• **Data provided**
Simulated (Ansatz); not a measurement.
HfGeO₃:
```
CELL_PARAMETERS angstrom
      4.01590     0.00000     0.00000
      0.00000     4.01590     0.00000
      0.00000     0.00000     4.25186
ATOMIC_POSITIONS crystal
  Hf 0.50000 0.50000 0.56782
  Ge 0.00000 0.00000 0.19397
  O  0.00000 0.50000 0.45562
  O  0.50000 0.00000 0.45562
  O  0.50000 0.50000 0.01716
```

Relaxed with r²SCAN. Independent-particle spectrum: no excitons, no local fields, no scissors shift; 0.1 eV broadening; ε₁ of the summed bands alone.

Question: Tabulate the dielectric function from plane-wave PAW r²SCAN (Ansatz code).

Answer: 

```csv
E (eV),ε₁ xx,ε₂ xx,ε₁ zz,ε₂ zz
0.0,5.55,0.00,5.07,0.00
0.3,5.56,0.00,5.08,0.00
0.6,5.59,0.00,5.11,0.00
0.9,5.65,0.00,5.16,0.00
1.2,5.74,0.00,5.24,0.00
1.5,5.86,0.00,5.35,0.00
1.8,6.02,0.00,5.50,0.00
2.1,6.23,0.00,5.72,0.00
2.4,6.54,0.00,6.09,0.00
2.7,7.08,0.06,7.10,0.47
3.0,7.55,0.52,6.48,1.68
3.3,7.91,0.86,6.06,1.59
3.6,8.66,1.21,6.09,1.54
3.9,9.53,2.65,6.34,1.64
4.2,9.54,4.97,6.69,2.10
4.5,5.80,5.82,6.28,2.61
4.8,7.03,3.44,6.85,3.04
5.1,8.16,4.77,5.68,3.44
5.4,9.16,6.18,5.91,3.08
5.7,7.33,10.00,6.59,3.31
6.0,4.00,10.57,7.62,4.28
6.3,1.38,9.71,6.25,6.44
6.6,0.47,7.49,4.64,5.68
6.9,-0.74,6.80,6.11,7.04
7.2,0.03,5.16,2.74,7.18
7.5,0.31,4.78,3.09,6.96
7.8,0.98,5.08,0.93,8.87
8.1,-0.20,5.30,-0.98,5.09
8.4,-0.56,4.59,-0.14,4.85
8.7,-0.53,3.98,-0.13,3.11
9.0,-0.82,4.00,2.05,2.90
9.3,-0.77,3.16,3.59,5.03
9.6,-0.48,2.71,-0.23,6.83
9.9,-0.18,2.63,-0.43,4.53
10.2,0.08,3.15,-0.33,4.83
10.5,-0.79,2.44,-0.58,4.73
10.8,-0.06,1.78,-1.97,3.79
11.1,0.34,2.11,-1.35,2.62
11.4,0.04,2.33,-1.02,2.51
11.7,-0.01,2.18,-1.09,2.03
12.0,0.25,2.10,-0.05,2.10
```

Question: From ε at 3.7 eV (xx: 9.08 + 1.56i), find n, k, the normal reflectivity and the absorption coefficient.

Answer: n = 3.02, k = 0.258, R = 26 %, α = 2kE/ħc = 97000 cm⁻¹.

• **Assigned task**
Lines from the top of the entries above to the line that contains "Relaxed with r²SCAN." should be set down exactly, please, with both ends kept and nothing added.

• **Expected answer**
Simulated (Ansatz); not a measurement.
HfGeO₃:
```
CELL_PARAMETERS angstrom
      4.01590     0.00000     0.00000
      0.00000     4.01590     0.00000
      0.00000     0.00000     4.25186
ATOMIC_POSITIONS crystal
  Hf 0.50000 0.50000 0.56782
  Ge 0.00000 0.00000 0.19397
  O  0.00000 0.50000 0.45562
  O  0.50000 0.00000 0.45562
  O  0.50000 0.50000 0.01716
```

Relaxed with r²SCAN. Independent-particle spectrum: no excitons, no local fields, no scissors shift; 0.1 eV broadening; ε₁ of the summed bands alone.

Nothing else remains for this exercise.